# Brief
From the top of the entries below through the line containing "and 20.84 Å³/atom.", return every line exactly as written, please, and stop there.

# The data
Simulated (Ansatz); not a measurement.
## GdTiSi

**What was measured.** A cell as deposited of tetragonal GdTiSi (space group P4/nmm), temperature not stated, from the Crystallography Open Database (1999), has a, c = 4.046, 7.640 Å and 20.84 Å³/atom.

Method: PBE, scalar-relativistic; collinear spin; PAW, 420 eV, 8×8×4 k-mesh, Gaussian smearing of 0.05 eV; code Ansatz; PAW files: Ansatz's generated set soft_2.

# Your solution
Simulated (Ansatz); not a measurement.
## GdTiSi

**What was measured.** A cell as deposited of tetragonal GdTiSi (space group P4/nmm), temperature not stated, from the Crystallography Open Database (1999), has a, c = 4.046, 7.640 Å and 20.84 Å³/atom.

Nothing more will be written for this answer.